- **Extracted material**:
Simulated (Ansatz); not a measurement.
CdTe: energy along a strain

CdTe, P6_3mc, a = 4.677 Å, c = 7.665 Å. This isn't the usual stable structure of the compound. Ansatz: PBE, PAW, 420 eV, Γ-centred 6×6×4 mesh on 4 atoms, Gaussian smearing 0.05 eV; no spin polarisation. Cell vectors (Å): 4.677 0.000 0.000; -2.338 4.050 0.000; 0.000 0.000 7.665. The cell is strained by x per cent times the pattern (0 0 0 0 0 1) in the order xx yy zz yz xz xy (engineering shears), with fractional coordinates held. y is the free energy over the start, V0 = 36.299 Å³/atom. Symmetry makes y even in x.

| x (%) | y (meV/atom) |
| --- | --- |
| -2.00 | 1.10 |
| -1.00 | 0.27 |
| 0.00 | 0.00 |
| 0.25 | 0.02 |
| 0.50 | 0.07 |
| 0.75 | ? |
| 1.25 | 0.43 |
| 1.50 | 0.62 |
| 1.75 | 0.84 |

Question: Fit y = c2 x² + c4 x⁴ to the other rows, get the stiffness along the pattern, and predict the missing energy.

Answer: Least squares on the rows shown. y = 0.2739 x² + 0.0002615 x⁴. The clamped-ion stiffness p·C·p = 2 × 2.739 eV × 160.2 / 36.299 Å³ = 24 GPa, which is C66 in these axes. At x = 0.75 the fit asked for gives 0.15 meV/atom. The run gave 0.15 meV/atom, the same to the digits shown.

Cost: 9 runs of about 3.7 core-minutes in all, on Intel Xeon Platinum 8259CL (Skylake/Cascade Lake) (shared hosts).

- **Requirement**:
Stopping at the line containing "0.00 | 0.00 |", please repeat exactly every line from the very start of the entries, that line included, and nothing more.

- **Task solution**:
Simulated (Ansatz); not a measurement.
CdTe: energy along a strain

CdTe, P6_3mc, a = 4.677 Å, c = 7.665 Å. This isn't the usual stable structure of the compound. Ansatz: PBE, PAW, 420 eV, Γ-centred 6×6×4 mesh on 4 atoms, Gaussian smearing 0.05 eV; no spin polarisation. Cell vectors (Å): 4.677 0.000 0.000; -2.338 4.050 0.000; 0.000 0.000 7.665. The cell is strained by x per cent times the pattern (0 0 0 0 0 1) in the order xx yy zz yz xz xy (engineering shears), with fractional coordinates held. y is the free energy over the start, V0 = 36.299 Å³/atom. Symmetry makes y even in x.

| x (%) | y (meV/atom) |
| --- | --- |
| -2.00 | 1.10 |
| -1.00 | 0.27 |
| 0.00 | 0.00 |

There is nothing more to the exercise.